Would you restate word for word the lines of the listing, beginning at the first and ending with the line that holds "Ansatz 0.2.0 |"?

DATA PROVIDED:
/---
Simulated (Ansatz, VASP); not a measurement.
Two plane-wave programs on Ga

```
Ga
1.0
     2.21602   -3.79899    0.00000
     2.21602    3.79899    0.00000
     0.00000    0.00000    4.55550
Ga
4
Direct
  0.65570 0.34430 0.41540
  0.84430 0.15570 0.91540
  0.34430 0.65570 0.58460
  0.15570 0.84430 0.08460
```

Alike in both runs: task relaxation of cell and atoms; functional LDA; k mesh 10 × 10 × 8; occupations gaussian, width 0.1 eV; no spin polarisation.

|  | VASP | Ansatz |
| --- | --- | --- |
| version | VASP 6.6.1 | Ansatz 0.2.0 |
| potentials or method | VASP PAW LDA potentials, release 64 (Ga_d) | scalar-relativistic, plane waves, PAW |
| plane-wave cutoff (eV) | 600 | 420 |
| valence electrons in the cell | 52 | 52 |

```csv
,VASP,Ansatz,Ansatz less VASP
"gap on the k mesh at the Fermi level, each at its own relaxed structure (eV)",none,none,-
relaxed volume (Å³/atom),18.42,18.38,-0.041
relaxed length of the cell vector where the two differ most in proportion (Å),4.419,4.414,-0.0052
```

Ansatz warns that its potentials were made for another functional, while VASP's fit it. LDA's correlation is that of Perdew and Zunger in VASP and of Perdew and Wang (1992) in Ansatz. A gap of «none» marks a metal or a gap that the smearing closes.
\---

ANSWER BOX:
Simulated (Ansatz, VASP); not a measurement.
Two plane-wave programs on Ga

```
Ga
1.0
     2.21602   -3.79899    0.00000
     2.21602    3.79899    0.00000
     0.00000    0.00000    4.55550
Ga
4
Direct
  0.65570 0.34430 0.41540
  0.84430 0.15570 0.91540
  0.34430 0.65570 0.58460
  0.15570 0.84430 0.08460
```

Alike in both runs: task relaxation of cell and atoms; functional LDA; k mesh 10 × 10 × 8; occupations gaussian, width 0.1 eV; no spin polarisation.

|  | VASP | Ansatz |
| --- | --- | --- |
| version | VASP 6.6.1 | Ansatz 0.2.0 |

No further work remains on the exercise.